_Task item_. Beginning with the first line, copy out each line of the material until the line containing "It belongs to" has been copied as well.

_Recorded information_.
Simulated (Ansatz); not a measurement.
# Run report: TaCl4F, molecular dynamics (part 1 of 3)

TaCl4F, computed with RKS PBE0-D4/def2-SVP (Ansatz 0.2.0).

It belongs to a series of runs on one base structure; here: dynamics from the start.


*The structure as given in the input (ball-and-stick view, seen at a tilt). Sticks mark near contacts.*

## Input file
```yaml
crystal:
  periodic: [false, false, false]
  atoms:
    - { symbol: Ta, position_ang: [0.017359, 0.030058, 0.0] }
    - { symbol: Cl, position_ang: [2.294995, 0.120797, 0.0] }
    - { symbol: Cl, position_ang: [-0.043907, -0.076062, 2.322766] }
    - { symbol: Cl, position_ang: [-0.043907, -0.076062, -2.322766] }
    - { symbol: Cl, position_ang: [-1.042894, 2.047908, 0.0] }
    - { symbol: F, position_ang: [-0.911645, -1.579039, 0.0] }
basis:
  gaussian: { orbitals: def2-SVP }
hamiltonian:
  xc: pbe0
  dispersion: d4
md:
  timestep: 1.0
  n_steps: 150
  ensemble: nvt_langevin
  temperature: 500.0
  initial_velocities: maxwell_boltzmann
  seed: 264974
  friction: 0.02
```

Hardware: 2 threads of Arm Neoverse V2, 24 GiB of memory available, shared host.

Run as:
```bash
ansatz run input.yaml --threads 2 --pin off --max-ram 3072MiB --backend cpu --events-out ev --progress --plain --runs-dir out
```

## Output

_Task result_.
Simulated (Ansatz); not a measurement.
# Run report: TaCl4F, molecular dynamics (part 1 of 3)

TaCl4F, computed with RKS PBE0-D4/def2-SVP (Ansatz 0.2.0).

It belongs to a series of runs on one base structure; here: dynamics from the start.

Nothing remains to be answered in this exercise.